== == ==

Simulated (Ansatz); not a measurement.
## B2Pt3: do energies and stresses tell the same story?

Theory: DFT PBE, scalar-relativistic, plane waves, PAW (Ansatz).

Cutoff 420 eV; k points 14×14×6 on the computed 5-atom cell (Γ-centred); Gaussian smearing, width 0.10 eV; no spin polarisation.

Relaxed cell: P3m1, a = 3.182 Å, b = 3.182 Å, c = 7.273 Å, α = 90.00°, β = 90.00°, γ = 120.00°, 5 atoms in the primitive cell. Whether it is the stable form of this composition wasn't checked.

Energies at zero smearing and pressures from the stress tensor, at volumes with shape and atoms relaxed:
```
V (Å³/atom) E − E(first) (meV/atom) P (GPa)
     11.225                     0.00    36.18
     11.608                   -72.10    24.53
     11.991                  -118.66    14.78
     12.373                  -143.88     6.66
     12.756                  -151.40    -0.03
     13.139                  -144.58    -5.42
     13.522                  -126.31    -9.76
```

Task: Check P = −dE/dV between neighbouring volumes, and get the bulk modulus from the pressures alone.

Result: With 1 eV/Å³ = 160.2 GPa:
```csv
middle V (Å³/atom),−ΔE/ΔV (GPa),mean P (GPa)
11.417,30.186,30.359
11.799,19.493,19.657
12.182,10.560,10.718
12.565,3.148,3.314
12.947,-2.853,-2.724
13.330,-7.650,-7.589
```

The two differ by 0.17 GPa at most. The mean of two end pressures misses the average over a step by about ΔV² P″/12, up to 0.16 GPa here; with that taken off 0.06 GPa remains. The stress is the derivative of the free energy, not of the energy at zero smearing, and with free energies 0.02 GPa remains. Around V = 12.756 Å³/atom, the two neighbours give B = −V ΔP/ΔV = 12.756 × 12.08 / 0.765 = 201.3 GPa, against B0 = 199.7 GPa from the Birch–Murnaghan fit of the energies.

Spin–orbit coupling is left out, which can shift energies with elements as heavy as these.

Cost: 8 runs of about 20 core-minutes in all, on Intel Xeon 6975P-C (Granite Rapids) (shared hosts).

== == ==

* Action item:
The lines above from the one with "The two differ" through the one with "Spin–orbit coupling is" are to be duplicated exactly, ends included, with nothing added.

* Exercise result:
The two differ by 0.17 GPa at most. The mean of two end pressures misses the average over a step by about ΔV² P″/12, up to 0.16 GPa here; with that taken off 0.06 GPa remains. The stress is the derivative of the free energy, not of the energy at zero smearing, and with free energies 0.02 GPa remains. Around V = 12.756 Å³/atom, the two neighbours give B = −V ΔP/ΔV = 12.756 × 12.08 / 0.765 = 201.3 GPa, against B0 = 199.7 GPa from the Birch–Murnaghan fit of the energies.

Spin–orbit coupling is left out, which can shift energies with elements as heavy as these.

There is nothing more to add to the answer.